Work item. Write all of the entries out again exactly.

[[ Extracted information, beginning ]]
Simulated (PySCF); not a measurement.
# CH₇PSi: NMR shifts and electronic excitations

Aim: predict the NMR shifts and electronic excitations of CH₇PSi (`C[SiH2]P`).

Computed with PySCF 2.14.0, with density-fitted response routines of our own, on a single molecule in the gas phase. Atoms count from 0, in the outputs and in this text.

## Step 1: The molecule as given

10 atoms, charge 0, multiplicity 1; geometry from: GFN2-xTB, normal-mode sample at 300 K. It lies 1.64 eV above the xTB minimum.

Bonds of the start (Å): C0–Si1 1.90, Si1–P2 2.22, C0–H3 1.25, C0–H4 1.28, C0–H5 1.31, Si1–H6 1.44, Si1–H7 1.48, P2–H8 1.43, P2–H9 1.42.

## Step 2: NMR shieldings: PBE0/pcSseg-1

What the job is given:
[[ Extracted information, end ]]

Answer area.
Simulated (PySCF); not a measurement.
# CH₇PSi: NMR shifts and electronic excitations

Aim: predict the NMR shifts and electronic excitations of CH₇PSi (`C[SiH2]P`).

Computed with PySCF 2.14.0, with density-fitted response routines of our own, on a single molecule in the gas phase. Atoms count from 0, in the outputs and in this text.

## Step 1: The molecule as given

10 atoms, charge 0, multiplicity 1; geometry from: GFN2-xTB, normal-mode sample at 300 K. It lies 1.64 eV above the xTB minimum.

Bonds of the start (Å): C0–Si1 1.90, Si1–P2 2.22, C0–H3 1.25, C0–H4 1.28, C0–H5 1.31, Si1–H6 1.44, Si1–H7 1.48, P2–H8 1.43, P2–H9 1.42.

## Step 2: NMR shieldings: PBE0/pcSseg-1

What the job is given:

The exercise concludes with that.